> **Task item**
Go through the entries and copy every one exactly.

★ ★ ★
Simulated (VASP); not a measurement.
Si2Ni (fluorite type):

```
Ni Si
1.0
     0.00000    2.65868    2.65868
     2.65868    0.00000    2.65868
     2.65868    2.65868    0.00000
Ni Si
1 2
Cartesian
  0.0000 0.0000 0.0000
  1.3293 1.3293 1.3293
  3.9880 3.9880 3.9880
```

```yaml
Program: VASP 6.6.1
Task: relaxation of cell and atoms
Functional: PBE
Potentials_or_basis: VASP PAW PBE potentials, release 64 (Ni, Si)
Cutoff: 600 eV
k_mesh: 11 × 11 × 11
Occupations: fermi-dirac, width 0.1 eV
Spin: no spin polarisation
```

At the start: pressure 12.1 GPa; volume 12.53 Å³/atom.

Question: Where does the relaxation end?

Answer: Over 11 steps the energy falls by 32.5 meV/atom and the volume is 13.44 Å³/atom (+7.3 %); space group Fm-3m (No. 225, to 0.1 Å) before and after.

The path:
★ ★ ★

> **Answer area**
Simulated (VASP); not a measurement.
Si2Ni (fluorite type):

```
Ni Si
1.0
     0.00000    2.65868    2.65868
     2.65868    0.00000    2.65868
     2.65868    2.65868    0.00000
Ni Si
1 2
Cartesian
  0.0000 0.0000 0.0000
  1.3293 1.3293 1.3293
  3.9880 3.9880 3.9880
```

```yaml
Program: VASP 6.6.1
Task: relaxation of cell and atoms
Functional: PBE
Potentials_or_basis: VASP PAW PBE potentials, release 64 (Ni, Si)
Cutoff: 600 eV
k_mesh: 11 × 11 × 11
Occupations: fermi-dirac, width 0.1 eV
Spin: no spin polarisation
```

At the start: pressure 12.1 GPa; volume 12.53 Å³/atom.

Question: Where does the relaxation end?

Answer: Over 11 steps the energy falls by 32.5 meV/atom and the volume is 13.44 Å³/atom (+7.3 %); space group Fm-3m (No. 225, to 0.1 Å) before and after.

The path:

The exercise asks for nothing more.